RECORDED DATA: Begin

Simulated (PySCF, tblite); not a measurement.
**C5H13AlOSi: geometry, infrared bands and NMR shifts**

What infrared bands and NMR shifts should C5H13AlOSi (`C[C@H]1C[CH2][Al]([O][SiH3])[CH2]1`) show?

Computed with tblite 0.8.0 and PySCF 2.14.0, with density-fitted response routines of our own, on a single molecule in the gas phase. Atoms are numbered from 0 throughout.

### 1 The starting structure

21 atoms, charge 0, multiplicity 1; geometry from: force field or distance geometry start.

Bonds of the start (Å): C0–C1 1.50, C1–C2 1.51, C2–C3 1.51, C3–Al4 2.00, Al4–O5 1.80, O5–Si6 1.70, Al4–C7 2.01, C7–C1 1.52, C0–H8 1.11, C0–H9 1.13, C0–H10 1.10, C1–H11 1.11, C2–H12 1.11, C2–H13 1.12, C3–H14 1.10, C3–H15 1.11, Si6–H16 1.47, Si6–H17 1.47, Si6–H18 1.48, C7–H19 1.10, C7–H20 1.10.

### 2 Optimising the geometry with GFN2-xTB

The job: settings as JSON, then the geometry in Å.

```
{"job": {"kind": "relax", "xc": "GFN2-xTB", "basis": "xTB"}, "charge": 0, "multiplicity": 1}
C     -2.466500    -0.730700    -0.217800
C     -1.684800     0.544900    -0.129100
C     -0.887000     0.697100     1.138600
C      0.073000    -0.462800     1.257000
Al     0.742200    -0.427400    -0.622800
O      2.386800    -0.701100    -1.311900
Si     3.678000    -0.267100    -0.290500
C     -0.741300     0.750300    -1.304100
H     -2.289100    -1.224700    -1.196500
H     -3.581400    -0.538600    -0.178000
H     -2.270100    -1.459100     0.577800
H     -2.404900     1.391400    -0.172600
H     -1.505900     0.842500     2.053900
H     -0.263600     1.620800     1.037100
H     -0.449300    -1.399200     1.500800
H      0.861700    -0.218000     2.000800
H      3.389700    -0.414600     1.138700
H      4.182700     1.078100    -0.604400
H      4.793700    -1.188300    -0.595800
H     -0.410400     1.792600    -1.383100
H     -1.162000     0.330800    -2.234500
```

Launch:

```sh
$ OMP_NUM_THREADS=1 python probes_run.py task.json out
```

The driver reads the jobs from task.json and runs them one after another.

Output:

RECORDED DATA: End

* REQUIRED ACTION:
Working from the data above, extract solely the lines from the one containing "What infrared bands" through the one containing "### 1 The starting structure", exactly as they appear, both included.

* WORKED SOLUTION:
What infrared bands and NMR shifts should C5H13AlOSi (`C[C@H]1C[CH2][Al]([O][SiH3])[CH2]1`) show?

Computed with tblite 0.8.0 and PySCF 2.14.0, with density-fitted response routines of our own, on a single molecule in the gas phase. Atoms are numbered from 0 throughout.

### 1 The starting structure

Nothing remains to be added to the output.